_Required action_
Line by line, output the material without altering anything.

_Exercise data_
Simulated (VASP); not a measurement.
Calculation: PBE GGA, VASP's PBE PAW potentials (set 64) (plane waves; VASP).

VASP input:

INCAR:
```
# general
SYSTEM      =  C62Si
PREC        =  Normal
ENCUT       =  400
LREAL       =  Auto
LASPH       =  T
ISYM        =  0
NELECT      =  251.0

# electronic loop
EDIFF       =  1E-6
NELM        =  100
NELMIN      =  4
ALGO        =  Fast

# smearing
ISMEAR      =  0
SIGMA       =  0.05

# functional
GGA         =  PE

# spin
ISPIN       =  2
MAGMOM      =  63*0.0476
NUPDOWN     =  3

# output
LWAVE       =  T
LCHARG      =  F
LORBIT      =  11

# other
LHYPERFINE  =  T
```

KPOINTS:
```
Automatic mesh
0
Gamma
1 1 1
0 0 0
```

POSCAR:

_Answer space_
Simulated (VASP); not a measurement.
Calculation: PBE GGA, VASP's PBE PAW potentials (set 64) (plane waves; VASP).

VASP input:

INCAR:
```
# general
SYSTEM      =  C62Si
PREC        =  Normal
ENCUT       =  400
LREAL       =  Auto
LASPH       =  T
ISYM        =  0
NELECT      =  251.0

# electronic loop
EDIFF       =  1E-6
NELM        =  100
NELMIN      =  4
ALGO        =  Fast

# smearing
ISMEAR      =  0
SIGMA       =  0.05

# functional
GGA         =  PE

# spin
ISPIN       =  2
MAGMOM      =  63*0.0476
NUPDOWN     =  3

# output
LWAVE       =  T
LCHARG      =  F
LORBIT      =  11

# other
LHYPERFINE  =  T
```

KPOINTS:
```
Automatic mesh
0
Gamma
1 1 1
0 0 0
```

POSCAR:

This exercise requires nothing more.